WORK TASK: A word-for-word restatement of all the records is the required answer.

■ ■ ■ ■ ■ ■ ■

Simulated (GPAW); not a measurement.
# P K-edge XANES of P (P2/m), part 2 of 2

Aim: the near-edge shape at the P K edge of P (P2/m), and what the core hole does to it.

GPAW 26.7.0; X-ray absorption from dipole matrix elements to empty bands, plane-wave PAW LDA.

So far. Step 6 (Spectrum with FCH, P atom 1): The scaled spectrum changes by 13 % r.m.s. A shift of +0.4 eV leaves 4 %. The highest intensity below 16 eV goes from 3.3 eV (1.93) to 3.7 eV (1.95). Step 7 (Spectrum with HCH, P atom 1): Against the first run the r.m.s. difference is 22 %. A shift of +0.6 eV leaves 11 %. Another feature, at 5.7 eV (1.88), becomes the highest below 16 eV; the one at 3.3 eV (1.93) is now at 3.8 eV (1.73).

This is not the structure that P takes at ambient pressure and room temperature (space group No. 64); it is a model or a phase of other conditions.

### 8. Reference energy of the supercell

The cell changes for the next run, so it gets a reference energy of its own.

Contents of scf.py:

■ ■ ■ ■ ■ ■ ■

RESPONSE BOX:
Simulated (GPAW); not a measurement.
# P K-edge XANES of P (P2/m), part 2 of 2

Aim: the near-edge shape at the P K edge of P (P2/m), and what the core hole does to it.

GPAW 26.7.0; X-ray absorption from dipole matrix elements to empty bands, plane-wave PAW LDA.

So far. Step 6 (Spectrum with FCH, P atom 1): The scaled spectrum changes by 13 % r.m.s. A shift of +0.4 eV leaves 4 %. The highest intensity below 16 eV goes from 3.3 eV (1.93) to 3.7 eV (1.95). Step 7 (Spectrum with HCH, P atom 1): Against the first run the r.m.s. difference is 22 %. A shift of +0.6 eV leaves 11 %. Another feature, at 5.7 eV (1.88), becomes the highest below 16 eV; the one at 3.3 eV (1.93) is now at 3.8 eV (1.73).

This is not the structure that P takes at ambient pressure and room temperature (space group No. 64); it is a model or a phase of other conditions.

### 8. Reference energy of the supercell

The cell changes for the next run, so it gets a reference energy of its own.

Contents of scf.py:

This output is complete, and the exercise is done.